— Task item —
Only one stretch of the data below is wanted: the lines starting at the one with "Simulated: specular X-ray" and ending at the one with "(θ (°), log₁₀", both included, given again exactly.

==================================================

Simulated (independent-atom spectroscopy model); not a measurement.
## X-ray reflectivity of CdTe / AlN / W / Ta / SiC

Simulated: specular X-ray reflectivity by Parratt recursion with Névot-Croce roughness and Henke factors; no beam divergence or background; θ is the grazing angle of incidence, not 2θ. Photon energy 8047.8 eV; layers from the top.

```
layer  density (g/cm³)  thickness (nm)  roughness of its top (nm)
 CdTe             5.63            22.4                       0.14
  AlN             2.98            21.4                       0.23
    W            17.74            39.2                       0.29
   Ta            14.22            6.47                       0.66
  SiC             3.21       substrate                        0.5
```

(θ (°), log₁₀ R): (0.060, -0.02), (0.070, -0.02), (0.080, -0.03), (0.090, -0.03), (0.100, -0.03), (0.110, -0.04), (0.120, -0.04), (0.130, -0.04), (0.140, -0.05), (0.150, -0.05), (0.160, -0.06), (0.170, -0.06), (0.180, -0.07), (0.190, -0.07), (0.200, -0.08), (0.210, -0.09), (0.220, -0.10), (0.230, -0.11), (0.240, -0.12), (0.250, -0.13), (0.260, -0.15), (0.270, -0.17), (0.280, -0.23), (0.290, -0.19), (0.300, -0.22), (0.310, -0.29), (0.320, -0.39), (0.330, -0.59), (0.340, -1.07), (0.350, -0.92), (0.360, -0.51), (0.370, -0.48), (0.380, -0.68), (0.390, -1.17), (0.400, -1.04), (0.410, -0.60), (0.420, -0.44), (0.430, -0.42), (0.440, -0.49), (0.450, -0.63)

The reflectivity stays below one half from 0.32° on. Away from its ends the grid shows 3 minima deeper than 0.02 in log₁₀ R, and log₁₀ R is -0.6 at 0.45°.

==================================================

— Response box —
Simulated: specular X-ray reflectivity by Parratt recursion with Névot-Croce roughness and Henke factors; no beam divergence or background; θ is the grazing angle of incidence, not 2θ. Photon energy 8047.8 eV; layers from the top.

```
layer  density (g/cm³)  thickness (nm)  roughness of its top (nm)
 CdTe             5.63            22.4                       0.14
  AlN             2.98            21.4                       0.23
    W            17.74            39.2                       0.29
   Ta            14.22            6.47                       0.66
  SiC             3.21       substrate                        0.5
```

(θ (°), log₁₀ R): (0.060, -0.02), (0.070, -0.02), (0.080, -0.03), (0.090, -0.03), (0.100, -0.03), (0.110, -0.04), (0.120, -0.04), (0.130, -0.04), (0.140, -0.05), (0.150, -0.05), (0.160, -0.06), (0.170, -0.06), (0.180, -0.07), (0.190, -0.07), (0.200, -0.08), (0.210, -0.09), (0.220, -0.10), (0.230, -0.11), (0.240, -0.12), (0.250, -0.13), (0.260, -0.15), (0.270, -0.17), (0.280, -0.23), (0.290, -0.19), (0.300, -0.22), (0.310, -0.29), (0.320, -0.39), (0.330, -0.59), (0.340, -1.07), (0.350, -0.92), (0.360, -0.51), (0.370, -0.48), (0.380, -0.68), (0.390, -1.17), (0.400, -1.04), (0.410, -0.60), (0.420, -0.44), (0.430, -0.42), (0.440, -0.49), (0.450, -0.63)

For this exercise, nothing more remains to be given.